- Required action
When you reach the line containing "(an electronic-structure program).", include it and stop; until then, return each line of the material exactly, starting with the first.

- Data records
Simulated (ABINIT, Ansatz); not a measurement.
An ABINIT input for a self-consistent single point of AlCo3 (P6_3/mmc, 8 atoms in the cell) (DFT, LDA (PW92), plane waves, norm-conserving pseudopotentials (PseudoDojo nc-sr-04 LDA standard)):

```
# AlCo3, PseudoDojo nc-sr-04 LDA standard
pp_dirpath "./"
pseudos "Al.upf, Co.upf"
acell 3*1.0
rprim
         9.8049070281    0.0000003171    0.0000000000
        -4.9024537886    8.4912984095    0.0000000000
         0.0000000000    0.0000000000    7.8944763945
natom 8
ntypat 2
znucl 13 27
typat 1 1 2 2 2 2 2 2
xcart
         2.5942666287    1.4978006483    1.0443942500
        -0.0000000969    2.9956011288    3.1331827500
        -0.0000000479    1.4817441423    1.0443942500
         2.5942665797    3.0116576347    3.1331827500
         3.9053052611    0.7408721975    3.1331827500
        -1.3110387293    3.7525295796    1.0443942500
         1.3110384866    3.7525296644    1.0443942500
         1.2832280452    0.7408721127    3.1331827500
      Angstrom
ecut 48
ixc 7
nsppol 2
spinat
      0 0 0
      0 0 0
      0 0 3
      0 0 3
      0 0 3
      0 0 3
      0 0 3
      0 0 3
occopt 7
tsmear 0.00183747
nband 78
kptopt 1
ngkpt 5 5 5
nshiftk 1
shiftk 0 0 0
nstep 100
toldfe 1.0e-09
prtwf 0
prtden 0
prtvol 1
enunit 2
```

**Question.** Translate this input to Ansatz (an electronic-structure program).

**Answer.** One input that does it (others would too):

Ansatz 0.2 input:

- Task solution
Simulated (ABINIT, Ansatz); not a measurement.
An ABINIT input for a self-consistent single point of AlCo3 (P6_3/mmc, 8 atoms in the cell) (DFT, LDA (PW92), plane waves, norm-conserving pseudopotentials (PseudoDojo nc-sr-04 LDA standard)):

```
# AlCo3, PseudoDojo nc-sr-04 LDA standard
pp_dirpath "./"
pseudos "Al.upf, Co.upf"
acell 3*1.0
rprim
         9.8049070281    0.0000003171    0.0000000000
        -4.9024537886    8.4912984095    0.0000000000
         0.0000000000    0.0000000000    7.8944763945
natom 8
ntypat 2
znucl 13 27
typat 1 1 2 2 2 2 2 2
xcart
         2.5942666287    1.4978006483    1.0443942500
        -0.0000000969    2.9956011288    3.1331827500
        -0.0000000479    1.4817441423    1.0443942500
         2.5942665797    3.0116576347    3.1331827500
         3.9053052611    0.7408721975    3.1331827500
        -1.3110387293    3.7525295796    1.0443942500
         1.3110384866    3.7525296644    1.0443942500
         1.2832280452    0.7408721127    3.1331827500
      Angstrom
ecut 48
ixc 7
nsppol 2
spinat
      0 0 0
      0 0 0
      0 0 3
      0 0 3
      0 0 3
      0 0 3
      0 0 3
      0 0 3
occopt 7
tsmear 0.00183747
nband 78
kptopt 1
ngkpt 5 5 5
nshiftk 1
shiftk 0 0 0
nstep 100
toldfe 1.0e-09
prtwf 0
prtden 0
prtvol 1
enunit 2
```

**Question.** Translate this input to Ansatz (an electronic-structure program).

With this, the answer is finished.